#### [ASSIGNED TASK]
Below are some entries. Repeat exactly the lines from the one with "x: mole fraction;" through the one with "3.57e-6 | 0.000735 |", and only those.

#### [DATASET CONTENT]
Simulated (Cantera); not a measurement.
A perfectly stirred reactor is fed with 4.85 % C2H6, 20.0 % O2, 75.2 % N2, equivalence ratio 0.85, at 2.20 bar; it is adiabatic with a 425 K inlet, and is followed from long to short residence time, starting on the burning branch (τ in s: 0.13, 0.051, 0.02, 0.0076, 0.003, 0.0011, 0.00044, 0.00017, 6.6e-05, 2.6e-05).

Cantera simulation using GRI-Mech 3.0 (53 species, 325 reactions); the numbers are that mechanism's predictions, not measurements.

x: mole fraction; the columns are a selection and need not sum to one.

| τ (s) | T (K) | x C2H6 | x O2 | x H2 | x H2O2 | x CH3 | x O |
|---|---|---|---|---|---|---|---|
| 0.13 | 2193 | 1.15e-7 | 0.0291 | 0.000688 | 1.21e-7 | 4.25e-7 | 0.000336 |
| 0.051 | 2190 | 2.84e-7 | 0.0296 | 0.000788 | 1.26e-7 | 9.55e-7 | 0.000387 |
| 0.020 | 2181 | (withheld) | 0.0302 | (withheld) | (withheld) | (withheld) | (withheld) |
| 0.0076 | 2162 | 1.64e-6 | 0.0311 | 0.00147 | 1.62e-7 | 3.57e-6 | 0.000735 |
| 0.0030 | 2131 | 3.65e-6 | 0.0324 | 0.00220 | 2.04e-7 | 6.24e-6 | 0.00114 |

#### [YOUR RESPONSE]
x: mole fraction; the columns are a selection and need not sum to one.

| τ (s) | T (K) | x C2H6 | x O2 | x H2 | x H2O2 | x CH3 | x O |
|---|---|---|---|---|---|---|---|
| 0.13 | 2193 | 1.15e-7 | 0.0291 | 0.000688 | 1.21e-7 | 4.25e-7 | 0.000336 |
| 0.051 | 2190 | 2.84e-7 | 0.0296 | 0.000788 | 1.26e-7 | 9.55e-7 | 0.000387 |
| 0.020 | 2181 | (withheld) | 0.0302 | (withheld) | (withheld) | (withheld) | (withheld) |
| 0.0076 | 2162 | 1.64e-6 | 0.0311 | 0.00147 | 1.62e-7 | 3.57e-6 | 0.000735 |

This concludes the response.